[[ GIVEN ENTRIES, beginning ]]
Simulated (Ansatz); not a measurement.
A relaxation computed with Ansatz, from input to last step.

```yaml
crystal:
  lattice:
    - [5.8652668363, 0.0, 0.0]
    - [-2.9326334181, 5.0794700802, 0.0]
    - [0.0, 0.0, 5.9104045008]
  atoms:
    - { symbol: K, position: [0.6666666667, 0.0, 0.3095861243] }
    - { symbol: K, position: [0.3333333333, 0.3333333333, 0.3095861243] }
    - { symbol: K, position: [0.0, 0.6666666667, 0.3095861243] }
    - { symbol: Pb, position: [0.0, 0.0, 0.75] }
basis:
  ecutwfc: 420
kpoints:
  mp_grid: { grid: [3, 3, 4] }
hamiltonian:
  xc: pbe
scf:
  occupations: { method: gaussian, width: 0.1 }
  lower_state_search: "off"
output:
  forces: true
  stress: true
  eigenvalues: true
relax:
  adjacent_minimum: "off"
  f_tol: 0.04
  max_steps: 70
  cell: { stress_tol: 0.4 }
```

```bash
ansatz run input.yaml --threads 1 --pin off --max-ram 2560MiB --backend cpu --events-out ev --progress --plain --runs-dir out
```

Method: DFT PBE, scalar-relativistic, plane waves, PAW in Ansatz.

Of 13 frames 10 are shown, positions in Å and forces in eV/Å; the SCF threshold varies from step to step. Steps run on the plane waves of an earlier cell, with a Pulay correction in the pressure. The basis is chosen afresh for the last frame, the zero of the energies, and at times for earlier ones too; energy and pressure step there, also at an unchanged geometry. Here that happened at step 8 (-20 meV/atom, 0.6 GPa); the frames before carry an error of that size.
[[ GIVEN ENTRIES, end ]]

• REQUIREMENT: Output the entries above in their entirety, exactly as written.

• TASK RESULT:
Simulated (Ansatz); not a measurement.
A relaxation computed with Ansatz, from input to last step.

```yaml
crystal:
  lattice:
    - [5.8652668363, 0.0, 0.0]
    - [-2.9326334181, 5.0794700802, 0.0]
    - [0.0, 0.0, 5.9104045008]
  atoms:
    - { symbol: K, position: [0.6666666667, 0.0, 0.3095861243] }
    - { symbol: K, position: [0.3333333333, 0.3333333333, 0.3095861243] }
    - { symbol: K, position: [0.0, 0.6666666667, 0.3095861243] }
    - { symbol: Pb, position: [0.0, 0.0, 0.75] }
basis:
  ecutwfc: 420
kpoints:
  mp_grid: { grid: [3, 3, 4] }
hamiltonian:
  xc: pbe
scf:
  occupations: { method: gaussian, width: 0.1 }
  lower_state_search: "off"
output:
  forces: true
  stress: true
  eigenvalues: true
relax:
  adjacent_minimum: "off"
  f_tol: 0.04
  max_steps: 70
  cell: { stress_tol: 0.4 }
```

```bash
ansatz run input.yaml --threads 1 --pin off --max-ram 2560MiB --backend cpu --events-out ev --progress --plain --runs-dir out
```

Method: DFT PBE, scalar-relativistic, plane waves, PAW in Ansatz.

Of 13 frames 10 are shown, positions in Å and forces in eV/Å; the SCF threshold varies from step to step. Steps run on the plane waves of an earlier cell, with a Pulay correction in the pressure. The basis is chosen afresh for the last frame, the zero of the energies, and at times for earlier ones too; energy and pressure step there, also at an unchanged geometry. Here that happened at step 8 (-20 meV/atom, 0.6 GPa); the frames before carry an error of that size.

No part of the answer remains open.